*Provided material*:
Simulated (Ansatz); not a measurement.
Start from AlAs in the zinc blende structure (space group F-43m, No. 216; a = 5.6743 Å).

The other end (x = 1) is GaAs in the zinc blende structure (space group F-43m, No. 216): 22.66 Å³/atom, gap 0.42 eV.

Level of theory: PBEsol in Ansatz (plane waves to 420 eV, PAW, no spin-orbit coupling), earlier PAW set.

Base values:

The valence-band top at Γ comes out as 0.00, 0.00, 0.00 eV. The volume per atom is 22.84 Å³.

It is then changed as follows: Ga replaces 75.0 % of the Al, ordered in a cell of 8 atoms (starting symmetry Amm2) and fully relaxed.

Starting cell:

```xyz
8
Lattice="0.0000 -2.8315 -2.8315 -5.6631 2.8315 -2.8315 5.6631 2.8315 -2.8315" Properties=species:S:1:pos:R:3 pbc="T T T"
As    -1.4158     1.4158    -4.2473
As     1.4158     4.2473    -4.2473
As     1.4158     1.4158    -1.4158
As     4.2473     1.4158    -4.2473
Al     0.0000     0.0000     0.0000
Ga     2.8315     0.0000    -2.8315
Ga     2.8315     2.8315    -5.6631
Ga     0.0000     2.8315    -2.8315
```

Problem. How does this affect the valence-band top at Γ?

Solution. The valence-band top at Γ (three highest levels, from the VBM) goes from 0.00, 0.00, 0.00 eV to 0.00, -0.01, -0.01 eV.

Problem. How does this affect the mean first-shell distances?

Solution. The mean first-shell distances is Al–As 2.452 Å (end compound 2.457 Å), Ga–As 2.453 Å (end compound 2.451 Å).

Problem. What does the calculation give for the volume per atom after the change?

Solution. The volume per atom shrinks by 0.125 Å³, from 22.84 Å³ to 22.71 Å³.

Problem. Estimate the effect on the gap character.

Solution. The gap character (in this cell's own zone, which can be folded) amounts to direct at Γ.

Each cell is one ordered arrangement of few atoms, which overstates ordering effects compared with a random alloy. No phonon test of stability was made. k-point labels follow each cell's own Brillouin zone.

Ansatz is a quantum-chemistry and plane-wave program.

*Brief*:
Start with the line above that contains "The valence-band top at Γ comes" and stop after the line that contains "Each cell is". Output those lines exactly, and only those.

*Response box*:
The valence-band top at Γ comes out as 0.00, 0.00, 0.00 eV. The volume per atom is 22.84 Å³.

It is then changed as follows: Ga replaces 75.0 % of the Al, ordered in a cell of 8 atoms (starting symmetry Amm2) and fully relaxed.

Starting cell:

```xyz
8
Lattice="0.0000 -2.8315 -2.8315 -5.6631 2.8315 -2.8315 5.6631 2.8315 -2.8315" Properties=species:S:1:pos:R:3 pbc="T T T"
As    -1.4158     1.4158    -4.2473
As     1.4158     4.2473    -4.2473
As     1.4158     1.4158    -1.4158
As     4.2473     1.4158    -4.2473
Al     0.0000     0.0000     0.0000
Ga     2.8315     0.0000    -2.8315
Ga     2.8315     2.8315    -5.6631
Ga     0.0000     2.8315    -2.8315
```

Problem. How does this affect the valence-band top at Γ?

Solution. The valence-band top at Γ (three highest levels, from the VBM) goes from 0.00, 0.00, 0.00 eV to 0.00, -0.01, -0.01 eV.

Problem. How does this affect the mean first-shell distances?

Solution. The mean first-shell distances is Al–As 2.452 Å (end compound 2.457 Å), Ga–As 2.453 Å (end compound 2.451 Å).

Problem. What does the calculation give for the volume per atom after the change?

Solution. The volume per atom shrinks by 0.125 Å³, from 22.84 Å³ to 22.71 Å³.

Problem. Estimate the effect on the gap character.

Solution. The gap character (in this cell's own zone, which can be folded) amounts to direct at Γ.

Each cell is one ordered arrangement of few atoms, which overstates ordering effects compared with a random alloy. No phonon test of stability was made. k-point labels follow each cell's own Brillouin zone.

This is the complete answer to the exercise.